Set down each entry below exactly as it stands.

(Extracted information)

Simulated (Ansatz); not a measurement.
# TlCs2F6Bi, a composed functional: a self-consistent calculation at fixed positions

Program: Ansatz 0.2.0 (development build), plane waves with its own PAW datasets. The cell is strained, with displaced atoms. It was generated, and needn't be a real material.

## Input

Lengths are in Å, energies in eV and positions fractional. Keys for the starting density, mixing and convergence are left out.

(End Extracted information)

Exercise response ::
Simulated (Ansatz); not a measurement.
# TlCs2F6Bi, a composed functional: a self-consistent calculation at fixed positions

Program: Ansatz 0.2.0 (development build), plane waves with its own PAW datasets. The cell is strained, with displaced atoms. It was generated, and needn't be a real material.

## Input

Lengths are in Å, energies in eV and positions fractional. Keys for the starting density, mixing and convergence are left out.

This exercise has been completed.